REQUIREMENT - Each of the entries below needs to be given again exactly.

===
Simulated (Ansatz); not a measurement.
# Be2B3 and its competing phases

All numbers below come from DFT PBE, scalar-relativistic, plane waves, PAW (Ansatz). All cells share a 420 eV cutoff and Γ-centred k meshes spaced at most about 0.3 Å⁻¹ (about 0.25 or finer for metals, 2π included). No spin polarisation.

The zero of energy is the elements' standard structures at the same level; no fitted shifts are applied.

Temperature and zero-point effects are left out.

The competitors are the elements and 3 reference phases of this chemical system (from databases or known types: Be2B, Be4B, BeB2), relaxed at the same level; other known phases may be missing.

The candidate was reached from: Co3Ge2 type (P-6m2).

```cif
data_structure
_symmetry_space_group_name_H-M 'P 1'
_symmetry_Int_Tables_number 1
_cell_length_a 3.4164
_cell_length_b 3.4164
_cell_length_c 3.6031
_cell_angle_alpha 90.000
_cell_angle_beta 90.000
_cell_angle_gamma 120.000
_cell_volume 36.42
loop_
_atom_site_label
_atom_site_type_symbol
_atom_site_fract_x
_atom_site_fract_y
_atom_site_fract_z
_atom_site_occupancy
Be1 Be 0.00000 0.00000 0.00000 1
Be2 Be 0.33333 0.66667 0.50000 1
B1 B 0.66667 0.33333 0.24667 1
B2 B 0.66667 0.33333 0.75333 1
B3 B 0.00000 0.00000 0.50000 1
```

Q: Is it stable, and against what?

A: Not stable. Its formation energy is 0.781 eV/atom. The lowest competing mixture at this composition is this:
===

WRITTEN SOLUTION -
Simulated (Ansatz); not a measurement.
# Be2B3 and its competing phases

All numbers below come from DFT PBE, scalar-relativistic, plane waves, PAW (Ansatz). All cells share a 420 eV cutoff and Γ-centred k meshes spaced at most about 0.3 Å⁻¹ (about 0.25 or finer for metals, 2π included). No spin polarisation.

The zero of energy is the elements' standard structures at the same level; no fitted shifts are applied.

Temperature and zero-point effects are left out.

The competitors are the elements and 3 reference phases of this chemical system (from databases or known types: Be2B, Be4B, BeB2), relaxed at the same level; other known phases may be missing.

The candidate was reached from: Co3Ge2 type (P-6m2).

```cif
data_structure
_symmetry_space_group_name_H-M 'P 1'
_symmetry_Int_Tables_number 1
_cell_length_a 3.4164
_cell_length_b 3.4164
_cell_length_c 3.6031
_cell_angle_alpha 90.000
_cell_angle_beta 90.000
_cell_angle_gamma 120.000
_cell_volume 36.42
loop_
_atom_site_label
_atom_site_type_symbol
_atom_site_fract_x
_atom_site_fract_y
_atom_site_fract_z
_atom_site_occupancy
Be1 Be 0.00000 0.00000 0.00000 1
Be2 Be 0.33333 0.66667 0.50000 1
B1 B 0.66667 0.33333 0.24667 1
B2 B 0.66667 0.33333 0.75333 1
B3 B 0.00000 0.00000 0.50000 1
```

Q: Is it stable, and against what?

A: Not stable. Its formation energy is 0.781 eV/atom. The lowest competing mixture at this composition is this:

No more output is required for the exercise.